*** AVAILABLE DATA ***

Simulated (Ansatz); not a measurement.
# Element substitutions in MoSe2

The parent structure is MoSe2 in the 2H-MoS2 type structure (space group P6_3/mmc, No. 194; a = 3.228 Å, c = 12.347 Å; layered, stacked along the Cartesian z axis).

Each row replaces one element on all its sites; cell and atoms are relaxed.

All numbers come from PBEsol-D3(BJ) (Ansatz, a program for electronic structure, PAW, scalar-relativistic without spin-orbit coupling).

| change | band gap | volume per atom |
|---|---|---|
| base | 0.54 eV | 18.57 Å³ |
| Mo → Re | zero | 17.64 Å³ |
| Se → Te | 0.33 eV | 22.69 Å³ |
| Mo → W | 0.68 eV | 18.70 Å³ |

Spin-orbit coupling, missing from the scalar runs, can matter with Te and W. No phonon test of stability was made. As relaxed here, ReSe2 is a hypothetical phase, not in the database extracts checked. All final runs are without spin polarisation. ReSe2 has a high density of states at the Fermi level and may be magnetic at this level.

***

Set down the lines of the listing above verbatim, first line through the line containing "Each row replaces", inclusive; add no other lines.

Simulated (Ansatz); not a measurement.
# Element substitutions in MoSe2

The parent structure is MoSe2 in the 2H-MoS2 type structure (space group P6_3/mmc, No. 194; a = 3.228 Å, c = 12.347 Å; layered, stacked along the Cartesian z axis).

Each row replaces one element on all its sites; cell and atoms are relaxed.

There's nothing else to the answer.